= = = =

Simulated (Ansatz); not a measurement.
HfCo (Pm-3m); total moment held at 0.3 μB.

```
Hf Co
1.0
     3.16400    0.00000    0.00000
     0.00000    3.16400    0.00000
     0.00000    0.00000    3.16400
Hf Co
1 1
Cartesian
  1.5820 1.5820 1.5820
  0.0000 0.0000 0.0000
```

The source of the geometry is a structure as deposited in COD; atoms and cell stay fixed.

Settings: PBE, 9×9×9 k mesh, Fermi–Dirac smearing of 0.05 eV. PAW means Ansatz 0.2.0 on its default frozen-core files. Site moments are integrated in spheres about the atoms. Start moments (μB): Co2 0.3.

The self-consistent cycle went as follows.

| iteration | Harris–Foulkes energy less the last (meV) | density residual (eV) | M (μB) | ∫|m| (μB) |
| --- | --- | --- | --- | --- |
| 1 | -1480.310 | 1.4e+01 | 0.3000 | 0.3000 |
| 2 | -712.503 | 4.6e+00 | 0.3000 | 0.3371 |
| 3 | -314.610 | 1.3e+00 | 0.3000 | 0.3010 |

= = = =

### REQUIRED ACTION
Each line from the first line of the listing through the line containing "0.3000 | 0.3371 |" must be set down exactly; no other line belongs in the answer.

### TASK ANSWER
Simulated (Ansatz); not a measurement.
HfCo (Pm-3m); total moment held at 0.3 μB.

```
Hf Co
1.0
     3.16400    0.00000    0.00000
     0.00000    3.16400    0.00000
     0.00000    0.00000    3.16400
Hf Co
1 1
Cartesian
  1.5820 1.5820 1.5820
  0.0000 0.0000 0.0000
```

The source of the geometry is a structure as deposited in COD; atoms and cell stay fixed.

Settings: PBE, 9×9×9 k mesh, Fermi–Dirac smearing of 0.05 eV. PAW means Ansatz 0.2.0 on its default frozen-core files. Site moments are integrated in spheres about the atoms. Start moments (μB): Co2 0.3.

The self-consistent cycle went as follows.

| iteration | Harris–Foulkes energy less the last (meV) | density residual (eV) | M (μB) | ∫|m| (μB) |
| --- | --- | --- | --- | --- |
| 1 | -1480.310 | 1.4e+01 | 0.3000 | 0.3000 |
| 2 | -712.503 | 4.6e+00 | 0.3000 | 0.3371 |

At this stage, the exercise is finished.